#### Activity:
Output the listing in full. Every line stays exactly as it is.

• • • • •
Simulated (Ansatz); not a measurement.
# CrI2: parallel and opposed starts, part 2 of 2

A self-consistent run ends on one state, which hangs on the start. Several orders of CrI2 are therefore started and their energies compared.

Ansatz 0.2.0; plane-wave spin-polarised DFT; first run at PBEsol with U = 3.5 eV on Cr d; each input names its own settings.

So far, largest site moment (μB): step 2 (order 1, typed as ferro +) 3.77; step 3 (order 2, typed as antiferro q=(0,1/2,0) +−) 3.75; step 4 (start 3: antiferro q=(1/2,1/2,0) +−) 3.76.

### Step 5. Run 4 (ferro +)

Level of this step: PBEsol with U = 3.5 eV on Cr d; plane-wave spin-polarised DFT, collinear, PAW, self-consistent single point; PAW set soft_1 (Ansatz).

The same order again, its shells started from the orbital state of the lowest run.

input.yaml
• • • • •

#### Problem solution:
Simulated (Ansatz); not a measurement.
# CrI2: parallel and opposed starts, part 2 of 2

A self-consistent run ends on one state, which hangs on the start. Several orders of CrI2 are therefore started and their energies compared.

Ansatz 0.2.0; plane-wave spin-polarised DFT; first run at PBEsol with U = 3.5 eV on Cr d; each input names its own settings.

So far, largest site moment (μB): step 2 (order 1, typed as ferro +) 3.77; step 3 (order 2, typed as antiferro q=(0,1/2,0) +−) 3.75; step 4 (start 3: antiferro q=(1/2,1/2,0) +−) 3.76.

### Step 5. Run 4 (ferro +)

Level of this step: PBEsol with U = 3.5 eV on Cr d; plane-wave spin-polarised DFT, collinear, PAW, self-consistent single point; PAW set soft_1 (Ansatz).

The same order again, its shells started from the orbital state of the lowest run.

input.yaml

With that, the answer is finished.